━━━━━━━━

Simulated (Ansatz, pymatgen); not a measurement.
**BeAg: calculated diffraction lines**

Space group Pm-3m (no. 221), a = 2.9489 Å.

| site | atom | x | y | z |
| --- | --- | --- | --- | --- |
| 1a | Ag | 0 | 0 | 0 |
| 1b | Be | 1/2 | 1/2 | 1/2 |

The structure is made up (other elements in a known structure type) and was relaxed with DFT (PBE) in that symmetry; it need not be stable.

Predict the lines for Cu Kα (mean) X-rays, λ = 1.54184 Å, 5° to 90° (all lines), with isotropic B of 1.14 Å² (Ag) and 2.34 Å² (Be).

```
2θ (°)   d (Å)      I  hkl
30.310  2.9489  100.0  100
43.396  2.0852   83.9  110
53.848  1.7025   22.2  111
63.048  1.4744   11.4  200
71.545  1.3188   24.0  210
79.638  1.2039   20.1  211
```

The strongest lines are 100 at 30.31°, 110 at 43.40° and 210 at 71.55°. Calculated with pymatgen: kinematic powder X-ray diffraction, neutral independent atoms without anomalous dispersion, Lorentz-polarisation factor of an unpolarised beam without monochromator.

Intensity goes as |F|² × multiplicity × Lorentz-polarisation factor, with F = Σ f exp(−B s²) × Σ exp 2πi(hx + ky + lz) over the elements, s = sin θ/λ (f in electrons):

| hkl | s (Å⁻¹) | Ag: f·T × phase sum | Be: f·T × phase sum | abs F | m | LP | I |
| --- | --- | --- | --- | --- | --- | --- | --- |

━━━━━━━━

#### [Work instruction]
Given the data above, transcribe exactly the lines from the one containing "atom | x | y | z |" down to the one containing "F | m | LP | I |", and no others.

#### [Response box]
| site | atom | x | y | z |
| --- | --- | --- | --- | --- |
| 1a | Ag | 0 | 0 | 0 |
| 1b | Be | 1/2 | 1/2 | 1/2 |

The structure is made up (other elements in a known structure type) and was relaxed with DFT (PBE) in that symmetry; it need not be stable.

Predict the lines for Cu Kα (mean) X-rays, λ = 1.54184 Å, 5° to 90° (all lines), with isotropic B of 1.14 Å² (Ag) and 2.34 Å² (Be).

```
2θ (°)   d (Å)      I  hkl
30.310  2.9489  100.0  100
43.396  2.0852   83.9  110
53.848  1.7025   22.2  111
63.048  1.4744   11.4  200
71.545  1.3188   24.0  210
79.638  1.2039   20.1  211
```

The strongest lines are 100 at 30.31°, 110 at 43.40° and 210 at 71.55°. Calculated with pymatgen: kinematic powder X-ray diffraction, neutral independent atoms without anomalous dispersion, Lorentz-polarisation factor of an unpolarised beam without monochromator.

Intensity goes as |F|² × multiplicity × Lorentz-polarisation factor, with F = Σ f exp(−B s²) × Σ exp 2πi(hx + ky + lz) over the elements, s = sin θ/λ (f in electrons):

| hkl | s (Å⁻¹) | Ag: f·T × phase sum | Be: f·T × phase sum | abs F | m | LP | I |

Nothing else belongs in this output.